Work item |
Retype verbatim the lines of the listing, from the very first through the line with "Change from the".

Entries provided |
Content starts
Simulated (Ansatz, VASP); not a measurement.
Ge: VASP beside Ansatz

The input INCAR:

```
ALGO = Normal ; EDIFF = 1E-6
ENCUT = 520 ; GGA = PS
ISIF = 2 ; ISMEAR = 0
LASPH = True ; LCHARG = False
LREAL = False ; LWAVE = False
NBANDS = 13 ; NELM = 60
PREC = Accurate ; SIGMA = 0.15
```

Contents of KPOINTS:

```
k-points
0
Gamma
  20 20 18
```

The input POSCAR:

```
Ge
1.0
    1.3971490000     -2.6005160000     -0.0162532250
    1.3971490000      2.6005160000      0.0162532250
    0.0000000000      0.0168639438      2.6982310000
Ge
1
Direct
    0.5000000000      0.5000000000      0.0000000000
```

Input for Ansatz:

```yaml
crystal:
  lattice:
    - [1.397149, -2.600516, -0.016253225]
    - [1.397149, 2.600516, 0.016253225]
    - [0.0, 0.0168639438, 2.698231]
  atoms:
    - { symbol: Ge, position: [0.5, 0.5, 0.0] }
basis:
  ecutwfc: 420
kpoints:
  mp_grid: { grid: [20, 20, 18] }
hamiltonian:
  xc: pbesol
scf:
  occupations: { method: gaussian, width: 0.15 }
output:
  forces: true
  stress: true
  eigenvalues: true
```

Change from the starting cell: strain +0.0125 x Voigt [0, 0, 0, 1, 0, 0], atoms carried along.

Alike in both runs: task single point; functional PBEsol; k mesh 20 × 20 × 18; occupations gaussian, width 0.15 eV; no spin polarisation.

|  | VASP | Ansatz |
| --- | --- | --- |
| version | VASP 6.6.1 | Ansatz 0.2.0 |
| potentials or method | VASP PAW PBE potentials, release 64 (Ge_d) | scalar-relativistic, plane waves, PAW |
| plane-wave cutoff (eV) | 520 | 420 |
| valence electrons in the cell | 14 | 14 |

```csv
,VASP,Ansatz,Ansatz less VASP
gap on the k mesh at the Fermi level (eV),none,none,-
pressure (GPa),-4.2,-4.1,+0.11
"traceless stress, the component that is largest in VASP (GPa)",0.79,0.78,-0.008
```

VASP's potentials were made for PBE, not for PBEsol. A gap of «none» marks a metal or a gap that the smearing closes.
Content ends

Exercise output |
Simulated (Ansatz, VASP); not a measurement.
Ge: VASP beside Ansatz

The input INCAR:

```
ALGO = Normal ; EDIFF = 1E-6
ENCUT = 520 ; GGA = PS
ISIF = 2 ; ISMEAR = 0
LASPH = True ; LCHARG = False
LREAL = False ; LWAVE = False
NBANDS = 13 ; NELM = 60
PREC = Accurate ; SIGMA = 0.15
```

Contents of KPOINTS:

```
k-points
0
Gamma
  20 20 18
```

The input POSCAR:

```
Ge
1.0
    1.3971490000     -2.6005160000     -0.0162532250
    1.3971490000      2.6005160000      0.0162532250
    0.0000000000      0.0168639438      2.6982310000
Ge
1
Direct
    0.5000000000      0.5000000000      0.0000000000
```

Input for Ansatz:

```yaml
crystal:
  lattice:
    - [1.397149, -2.600516, -0.016253225]
    - [1.397149, 2.600516, 0.016253225]
    - [0.0, 0.0168639438, 2.698231]
  atoms:
    - { symbol: Ge, position: [0.5, 0.5, 0.0] }
basis:
  ecutwfc: 420
kpoints:
  mp_grid: { grid: [20, 20, 18] }
hamiltonian:
  xc: pbesol
scf:
  occupations: { method: gaussian, width: 0.15 }
output:
  forces: true
  stress: true
  eigenvalues: true
```

Change from the starting cell: strain +0.0125 x Voigt [0, 0, 0, 1, 0, 0], atoms carried along.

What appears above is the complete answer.